__Entries provided__
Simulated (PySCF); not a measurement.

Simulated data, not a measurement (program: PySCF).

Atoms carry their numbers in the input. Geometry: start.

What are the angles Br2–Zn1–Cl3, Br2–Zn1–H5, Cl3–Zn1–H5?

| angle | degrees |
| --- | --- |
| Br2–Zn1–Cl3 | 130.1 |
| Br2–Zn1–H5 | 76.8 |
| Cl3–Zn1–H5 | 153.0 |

__Work task__
Every line above should be reproduced precisely.

__Your solution__
Simulated (PySCF); not a measurement.

Simulated data, not a measurement (program: PySCF).

Atoms carry their numbers in the input. Geometry: start.

What are the angles Br2–Zn1–Cl3, Br2–Zn1–H5, Cl3–Zn1–H5?

| angle | degrees |
| --- | --- |
| Br2–Zn1–Cl3 | 130.1 |
| Br2–Zn1–H5 | 76.8 |
| Cl3–Zn1–H5 | 153.0 |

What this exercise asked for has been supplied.